Dataset content START

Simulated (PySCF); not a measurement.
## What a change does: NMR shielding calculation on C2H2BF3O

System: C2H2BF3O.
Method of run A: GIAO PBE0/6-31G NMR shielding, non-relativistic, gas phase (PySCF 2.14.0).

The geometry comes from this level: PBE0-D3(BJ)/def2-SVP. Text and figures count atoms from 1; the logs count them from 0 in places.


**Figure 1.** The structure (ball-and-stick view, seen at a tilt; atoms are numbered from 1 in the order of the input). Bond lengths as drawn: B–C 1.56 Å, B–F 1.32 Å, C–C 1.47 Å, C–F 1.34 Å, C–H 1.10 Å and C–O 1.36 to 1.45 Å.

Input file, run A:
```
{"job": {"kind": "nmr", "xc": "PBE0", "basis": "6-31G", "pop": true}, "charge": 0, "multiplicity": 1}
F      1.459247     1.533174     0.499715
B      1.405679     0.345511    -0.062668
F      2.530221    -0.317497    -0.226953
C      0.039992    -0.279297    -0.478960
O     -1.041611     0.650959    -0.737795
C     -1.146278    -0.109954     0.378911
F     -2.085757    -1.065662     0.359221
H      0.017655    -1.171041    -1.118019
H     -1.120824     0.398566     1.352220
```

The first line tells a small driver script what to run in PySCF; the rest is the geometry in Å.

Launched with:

Dataset content END

**Exercise:** Exact reproduction is required: output the lines from the start of the entries above through the line with "The geometry comes".

**Exercise output:**
Simulated (PySCF); not a measurement.
## What a change does: NMR shielding calculation on C2H2BF3O

System: C2H2BF3O.
Method of run A: GIAO PBE0/6-31G NMR shielding, non-relativistic, gas phase (PySCF 2.14.0).

The geometry comes from this level: PBE0-D3(BJ)/def2-SVP. Text and figures count atoms from 1; the logs count them from 0 in places.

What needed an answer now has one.